● WORK ITEM:
Please output the data exactly, without omitting anything.

═══ PROVIDED MATERIAL

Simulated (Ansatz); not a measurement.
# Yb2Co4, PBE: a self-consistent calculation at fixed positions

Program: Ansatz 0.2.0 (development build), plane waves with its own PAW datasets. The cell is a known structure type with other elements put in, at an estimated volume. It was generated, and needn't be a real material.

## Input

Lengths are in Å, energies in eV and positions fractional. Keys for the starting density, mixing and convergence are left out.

══════

● RESPONSE AREA:
Simulated (Ansatz); not a measurement.
# Yb2Co4, PBE: a self-consistent calculation at fixed positions

Program: Ansatz 0.2.0 (development build), plane waves with its own PAW datasets. The cell is a known structure type with other elements put in, at an estimated volume. It was generated, and needn't be a real material.

## Input

Lengths are in Å, energies in eV and positions fractional. Keys for the starting density, mixing and convergence are left out.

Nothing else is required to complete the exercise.